※

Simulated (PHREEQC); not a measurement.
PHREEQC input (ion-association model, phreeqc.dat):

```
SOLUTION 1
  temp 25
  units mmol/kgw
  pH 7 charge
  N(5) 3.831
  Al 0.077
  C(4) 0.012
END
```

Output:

※

- Task item
What's wanted is each line above, transcribed with nothing altered.

- Solution
Simulated (PHREEQC); not a measurement.
PHREEQC input (ion-association model, phreeqc.dat):

```
SOLUTION 1
  temp 25
  units mmol/kgw
  pH 7 charge
  N(5) 3.831
  Al 0.077
  C(4) 0.012
END
```

Output:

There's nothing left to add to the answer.